SUPPLIED RECORDS:
****************

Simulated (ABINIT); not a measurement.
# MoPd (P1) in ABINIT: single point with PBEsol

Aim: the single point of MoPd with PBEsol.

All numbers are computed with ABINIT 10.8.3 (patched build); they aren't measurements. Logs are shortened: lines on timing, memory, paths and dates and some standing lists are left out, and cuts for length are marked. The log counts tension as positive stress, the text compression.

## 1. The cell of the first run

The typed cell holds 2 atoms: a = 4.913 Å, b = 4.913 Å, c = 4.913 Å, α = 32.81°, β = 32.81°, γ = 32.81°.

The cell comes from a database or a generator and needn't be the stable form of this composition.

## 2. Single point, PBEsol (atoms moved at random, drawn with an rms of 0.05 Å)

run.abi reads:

****************

There is a line with "The cell comes" and a line with "## 2. Single" above. Copy exactly those two lines and all lines between them, with nothing else.

The cell comes from a database or a generator and needn't be the stable form of this composition.

## 2. Single point, PBEsol (atoms moved at random, drawn with an rms of 0.05 Å)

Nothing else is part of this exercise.